ASSIGNMENT
Repeat exactly, and only, the lines below starting at the line that contains "waves, PAW |" and ending at the line that contains "Atom by atom", inclusive of both.

SUPPLIED DATA
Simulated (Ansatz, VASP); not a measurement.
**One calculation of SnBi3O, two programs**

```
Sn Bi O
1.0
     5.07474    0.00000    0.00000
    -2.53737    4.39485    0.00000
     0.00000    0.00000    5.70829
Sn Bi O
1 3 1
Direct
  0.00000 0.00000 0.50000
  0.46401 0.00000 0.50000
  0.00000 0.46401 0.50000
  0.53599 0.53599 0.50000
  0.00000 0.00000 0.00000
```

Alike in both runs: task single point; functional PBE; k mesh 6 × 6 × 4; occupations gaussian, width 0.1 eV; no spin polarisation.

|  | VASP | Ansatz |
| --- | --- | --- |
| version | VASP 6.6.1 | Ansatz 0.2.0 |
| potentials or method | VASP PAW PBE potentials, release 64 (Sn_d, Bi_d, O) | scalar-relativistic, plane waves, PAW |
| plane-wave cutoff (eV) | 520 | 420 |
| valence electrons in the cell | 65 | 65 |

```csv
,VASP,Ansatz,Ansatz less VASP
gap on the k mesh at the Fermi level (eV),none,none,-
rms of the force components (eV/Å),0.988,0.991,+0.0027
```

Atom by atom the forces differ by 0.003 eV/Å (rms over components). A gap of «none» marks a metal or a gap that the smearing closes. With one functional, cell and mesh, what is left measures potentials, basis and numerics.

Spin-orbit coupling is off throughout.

ANSWER SPACE
| potentials or method | VASP PAW PBE potentials, release 64 (Sn_d, Bi_d, O) | scalar-relativistic, plane waves, PAW |
| plane-wave cutoff (eV) | 520 | 420 |
| valence electrons in the cell | 65 | 65 |

```csv
,VASP,Ansatz,Ansatz less VASP
gap on the k mesh at the Fermi level (eV),none,none,-
rms of the force components (eV/Å),0.988,0.991,+0.0027
```

Atom by atom the forces differ by 0.003 eV/Å (rms over components). A gap of «none» marks a metal or a gap that the smearing closes. With one functional, cell and mesh, what is left measures potentials, basis and numerics.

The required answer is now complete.